[Information supplied — start]

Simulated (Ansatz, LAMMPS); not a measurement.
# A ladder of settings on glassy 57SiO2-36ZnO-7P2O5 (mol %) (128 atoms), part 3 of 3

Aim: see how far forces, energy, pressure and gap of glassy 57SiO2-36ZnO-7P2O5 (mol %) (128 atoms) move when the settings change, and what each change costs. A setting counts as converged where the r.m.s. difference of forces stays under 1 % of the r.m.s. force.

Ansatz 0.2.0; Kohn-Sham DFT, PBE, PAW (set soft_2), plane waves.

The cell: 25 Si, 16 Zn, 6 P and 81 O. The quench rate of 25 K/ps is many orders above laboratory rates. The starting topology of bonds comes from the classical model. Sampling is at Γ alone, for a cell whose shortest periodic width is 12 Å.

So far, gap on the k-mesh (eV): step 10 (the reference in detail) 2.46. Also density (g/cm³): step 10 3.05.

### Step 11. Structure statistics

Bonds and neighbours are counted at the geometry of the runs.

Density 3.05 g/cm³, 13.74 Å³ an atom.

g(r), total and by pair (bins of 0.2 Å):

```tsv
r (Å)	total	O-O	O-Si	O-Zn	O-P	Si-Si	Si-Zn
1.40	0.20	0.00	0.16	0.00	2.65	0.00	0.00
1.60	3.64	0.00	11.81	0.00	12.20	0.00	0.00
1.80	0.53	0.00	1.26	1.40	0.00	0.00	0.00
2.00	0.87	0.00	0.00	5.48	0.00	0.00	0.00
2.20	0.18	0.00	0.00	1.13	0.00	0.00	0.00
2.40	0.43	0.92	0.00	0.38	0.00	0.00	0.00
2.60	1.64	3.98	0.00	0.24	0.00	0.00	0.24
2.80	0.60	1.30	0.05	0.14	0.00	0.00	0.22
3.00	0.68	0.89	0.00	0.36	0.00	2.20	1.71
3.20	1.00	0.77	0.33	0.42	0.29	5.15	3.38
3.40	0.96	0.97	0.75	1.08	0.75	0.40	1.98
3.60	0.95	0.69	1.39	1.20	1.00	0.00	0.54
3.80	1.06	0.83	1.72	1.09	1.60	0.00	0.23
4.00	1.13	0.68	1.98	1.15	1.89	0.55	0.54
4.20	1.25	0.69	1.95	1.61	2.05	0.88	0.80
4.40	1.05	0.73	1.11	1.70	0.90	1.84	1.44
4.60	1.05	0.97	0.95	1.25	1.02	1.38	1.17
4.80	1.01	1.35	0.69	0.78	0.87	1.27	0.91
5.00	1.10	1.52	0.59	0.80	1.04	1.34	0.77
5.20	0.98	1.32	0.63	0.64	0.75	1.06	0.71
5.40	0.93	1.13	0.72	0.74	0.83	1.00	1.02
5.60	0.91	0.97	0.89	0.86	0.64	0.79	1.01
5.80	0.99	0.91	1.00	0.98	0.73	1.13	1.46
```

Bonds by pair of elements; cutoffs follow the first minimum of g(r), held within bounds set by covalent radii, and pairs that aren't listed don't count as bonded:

[Information supplied — finish]

Work order ▸
Write out exactly the lines from the start of the material through the line with "Ansatz 0.2.0; Kohn-Sham". No other output is expected.

Written reply ▸
Simulated (Ansatz, LAMMPS); not a measurement.
# A ladder of settings on glassy 57SiO2-36ZnO-7P2O5 (mol %) (128 atoms), part 3 of 3

Aim: see how far forces, energy, pressure and gap of glassy 57SiO2-36ZnO-7P2O5 (mol %) (128 atoms) move when the settings change, and what each change costs. A setting counts as converged where the r.m.s. difference of forces stays under 1 % of the r.m.s. force.

Ansatz 0.2.0; Kohn-Sham DFT, PBE, PAW (set soft_2), plane waves.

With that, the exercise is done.